#####
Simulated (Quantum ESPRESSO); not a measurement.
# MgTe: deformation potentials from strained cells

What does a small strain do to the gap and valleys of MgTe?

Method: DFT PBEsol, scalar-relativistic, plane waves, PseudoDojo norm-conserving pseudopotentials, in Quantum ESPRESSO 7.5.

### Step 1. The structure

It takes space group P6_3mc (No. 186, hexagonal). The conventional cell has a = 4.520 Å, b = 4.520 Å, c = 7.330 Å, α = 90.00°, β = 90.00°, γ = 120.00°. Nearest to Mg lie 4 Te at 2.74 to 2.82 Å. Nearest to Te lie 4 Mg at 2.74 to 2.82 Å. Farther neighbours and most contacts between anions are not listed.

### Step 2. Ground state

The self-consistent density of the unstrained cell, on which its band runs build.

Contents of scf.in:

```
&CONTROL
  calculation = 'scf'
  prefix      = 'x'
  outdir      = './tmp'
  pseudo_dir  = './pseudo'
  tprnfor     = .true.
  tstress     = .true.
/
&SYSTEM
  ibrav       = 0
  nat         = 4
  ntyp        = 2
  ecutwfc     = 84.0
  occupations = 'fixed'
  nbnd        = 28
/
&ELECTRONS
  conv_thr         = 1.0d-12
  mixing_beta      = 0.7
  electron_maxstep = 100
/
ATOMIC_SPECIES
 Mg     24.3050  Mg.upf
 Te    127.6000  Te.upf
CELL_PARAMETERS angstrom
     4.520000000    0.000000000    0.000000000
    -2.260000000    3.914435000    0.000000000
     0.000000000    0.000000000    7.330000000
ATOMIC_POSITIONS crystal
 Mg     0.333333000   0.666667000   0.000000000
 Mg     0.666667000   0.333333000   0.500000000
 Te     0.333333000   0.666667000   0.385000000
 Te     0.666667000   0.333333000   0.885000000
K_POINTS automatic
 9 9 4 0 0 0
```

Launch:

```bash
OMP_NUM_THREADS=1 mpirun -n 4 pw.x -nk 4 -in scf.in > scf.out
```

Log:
#####

> **Work item**: Starting at the first line of the data above, retype each line exactly until you reach the line containing "### Step 2. Ground state", and include that line too.

> **Exercise solution**:
Simulated (Quantum ESPRESSO); not a measurement.
# MgTe: deformation potentials from strained cells

What does a small strain do to the gap and valleys of MgTe?

Method: DFT PBEsol, scalar-relativistic, plane waves, PseudoDojo norm-conserving pseudopotentials, in Quantum ESPRESSO 7.5.

### Step 1. The structure

It takes space group P6_3mc (No. 186, hexagonal). The conventional cell has a = 4.520 Å, b = 4.520 Å, c = 7.330 Å, α = 90.00°, β = 90.00°, γ = 120.00°. Nearest to Mg lie 4 Te at 2.74 to 2.82 Å. Nearest to Te lie 4 Mg at 2.74 to 2.82 Å. Farther neighbours and most contacts between anions are not listed.

### Step 2. Ground state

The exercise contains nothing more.